-- Dataset records follows --

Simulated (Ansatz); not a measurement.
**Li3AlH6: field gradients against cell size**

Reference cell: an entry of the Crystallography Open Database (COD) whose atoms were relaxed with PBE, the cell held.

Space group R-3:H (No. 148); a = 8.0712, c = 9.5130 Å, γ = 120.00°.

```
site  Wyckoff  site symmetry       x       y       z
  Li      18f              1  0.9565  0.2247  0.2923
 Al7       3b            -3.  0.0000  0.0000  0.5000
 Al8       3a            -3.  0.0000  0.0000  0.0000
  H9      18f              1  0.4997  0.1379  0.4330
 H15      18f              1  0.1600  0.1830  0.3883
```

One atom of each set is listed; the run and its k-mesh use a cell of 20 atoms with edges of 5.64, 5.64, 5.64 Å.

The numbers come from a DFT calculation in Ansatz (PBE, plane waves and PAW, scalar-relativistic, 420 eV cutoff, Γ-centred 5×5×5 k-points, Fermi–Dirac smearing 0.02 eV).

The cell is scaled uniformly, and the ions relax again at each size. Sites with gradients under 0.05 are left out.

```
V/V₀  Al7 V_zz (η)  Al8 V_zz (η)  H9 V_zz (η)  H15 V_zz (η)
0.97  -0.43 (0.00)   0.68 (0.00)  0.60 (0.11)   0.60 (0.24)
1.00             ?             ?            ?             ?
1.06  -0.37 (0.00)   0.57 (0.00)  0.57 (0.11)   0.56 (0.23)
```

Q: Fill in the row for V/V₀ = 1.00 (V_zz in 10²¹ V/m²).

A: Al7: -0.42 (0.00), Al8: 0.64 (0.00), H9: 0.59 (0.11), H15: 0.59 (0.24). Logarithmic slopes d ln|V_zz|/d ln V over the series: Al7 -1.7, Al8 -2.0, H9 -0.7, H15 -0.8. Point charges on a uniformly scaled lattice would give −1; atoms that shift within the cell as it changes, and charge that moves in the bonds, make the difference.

-- Dataset records concluded --

• **Work request**: Going back over the entries above, copy word for word every line from the one that has "Space group R-3:H" on through the one that has "Q: Fill in the".

• **Response area**:
Space group R-3:H (No. 148); a = 8.0712, c = 9.5130 Å, γ = 120.00°.

```
site  Wyckoff  site symmetry       x       y       z
  Li      18f              1  0.9565  0.2247  0.2923
 Al7       3b            -3.  0.0000  0.0000  0.5000
 Al8       3a            -3.  0.0000  0.0000  0.0000
  H9      18f              1  0.4997  0.1379  0.4330
 H15      18f              1  0.1600  0.1830  0.3883
```

One atom of each set is listed; the run and its k-mesh use a cell of 20 atoms with edges of 5.64, 5.64, 5.64 Å.

The numbers come from a DFT calculation in Ansatz (PBE, plane waves and PAW, scalar-relativistic, 420 eV cutoff, Γ-centred 5×5×5 k-points, Fermi–Dirac smearing 0.02 eV).

The cell is scaled uniformly, and the ions relax again at each size. Sites with gradients under 0.05 are left out.

```
V/V₀  Al7 V_zz (η)  Al8 V_zz (η)  H9 V_zz (η)  H15 V_zz (η)
0.97  -0.43 (0.00)   0.68 (0.00)  0.60 (0.11)   0.60 (0.24)
1.00             ?             ?            ?             ?
1.06  -0.37 (0.00)   0.57 (0.00)  0.57 (0.11)   0.56 (0.23)
```

Q: Fill in the row for V/V₀ = 1.00 (V_zz in 10²¹ V/m²).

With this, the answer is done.